■ Dataset entries
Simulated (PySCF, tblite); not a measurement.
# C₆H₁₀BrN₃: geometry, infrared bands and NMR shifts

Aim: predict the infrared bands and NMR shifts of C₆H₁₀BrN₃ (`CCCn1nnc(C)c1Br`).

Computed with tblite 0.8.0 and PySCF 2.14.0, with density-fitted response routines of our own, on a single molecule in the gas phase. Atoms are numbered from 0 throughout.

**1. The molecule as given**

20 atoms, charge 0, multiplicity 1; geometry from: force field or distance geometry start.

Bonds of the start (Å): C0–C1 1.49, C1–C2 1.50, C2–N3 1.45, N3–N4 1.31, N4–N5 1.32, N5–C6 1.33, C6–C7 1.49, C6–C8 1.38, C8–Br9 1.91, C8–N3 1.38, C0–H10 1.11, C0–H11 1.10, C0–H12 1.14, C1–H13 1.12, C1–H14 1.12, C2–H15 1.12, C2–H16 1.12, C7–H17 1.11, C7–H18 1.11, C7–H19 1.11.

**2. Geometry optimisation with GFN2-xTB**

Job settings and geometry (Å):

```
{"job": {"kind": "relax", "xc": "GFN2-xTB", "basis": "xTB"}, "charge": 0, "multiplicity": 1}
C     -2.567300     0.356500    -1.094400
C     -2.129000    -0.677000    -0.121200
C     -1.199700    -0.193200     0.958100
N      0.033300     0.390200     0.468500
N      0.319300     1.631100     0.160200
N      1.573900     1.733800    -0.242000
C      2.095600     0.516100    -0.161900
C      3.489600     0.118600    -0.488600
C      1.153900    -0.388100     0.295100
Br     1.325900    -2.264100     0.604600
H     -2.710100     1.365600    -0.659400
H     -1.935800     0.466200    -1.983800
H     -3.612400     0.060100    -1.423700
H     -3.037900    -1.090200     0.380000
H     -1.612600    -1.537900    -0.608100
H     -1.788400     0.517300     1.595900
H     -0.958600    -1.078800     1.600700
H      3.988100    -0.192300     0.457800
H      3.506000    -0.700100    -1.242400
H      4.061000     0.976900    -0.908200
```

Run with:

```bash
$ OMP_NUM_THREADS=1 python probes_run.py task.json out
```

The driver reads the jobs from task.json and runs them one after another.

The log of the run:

■ Work order
Reproduce the entries exactly, starting at their first line and stopping after the line with "The driver reads".

■ Expected answer
Simulated (PySCF, tblite); not a measurement.
# C₆H₁₀BrN₃: geometry, infrared bands and NMR shifts

Aim: predict the infrared bands and NMR shifts of C₆H₁₀BrN₃ (`CCCn1nnc(C)c1Br`).

Computed with tblite 0.8.0 and PySCF 2.14.0, with density-fitted response routines of our own, on a single molecule in the gas phase. Atoms are numbered from 0 throughout.

**1. The molecule as given**

20 atoms, charge 0, multiplicity 1; geometry from: force field or distance geometry start.

Bonds of the start (Å): C0–C1 1.49, C1–C2 1.50, C2–N3 1.45, N3–N4 1.31, N4–N5 1.32, N5–C6 1.33, C6–C7 1.49, C6–C8 1.38, C8–Br9 1.91, C8–N3 1.38, C0–H10 1.11, C0–H11 1.10, C0–H12 1.14, C1–H13 1.12, C1–H14 1.12, C2–H15 1.12, C2–H16 1.12, C7–H17 1.11, C7–H18 1.11, C7–H19 1.11.

**2. Geometry optimisation with GFN2-xTB**

Job settings and geometry (Å):

```
{"job": {"kind": "relax", "xc": "GFN2-xTB", "basis": "xTB"}, "charge": 0, "multiplicity": 1}
C     -2.567300     0.356500    -1.094400
C     -2.129000    -0.677000    -0.121200
C     -1.199700    -0.193200     0.958100
N      0.033300     0.390200     0.468500
N      0.319300     1.631100     0.160200
N      1.573900     1.733800    -0.242000
C      2.095600     0.516100    -0.161900
C      3.489600     0.118600    -0.488600
C      1.153900    -0.388100     0.295100
Br     1.325900    -2.264100     0.604600
H     -2.710100     1.365600    -0.659400
H     -1.935800     0.466200    -1.983800
H     -3.612400     0.060100    -1.423700
H     -3.037900    -1.090200     0.380000
H     -1.612600    -1.537900    -0.608100
H     -1.788400     0.517300     1.595900
H     -0.958600    -1.078800     1.600700
H      3.988100    -0.192300     0.457800
H      3.506000    -0.700100    -1.242400
H      4.061000     0.976900    -0.908200
```

Run with:

```bash
$ OMP_NUM_THREADS=1 python probes_run.py task.json out
```

The driver reads the jobs from task.json and runs them one after another.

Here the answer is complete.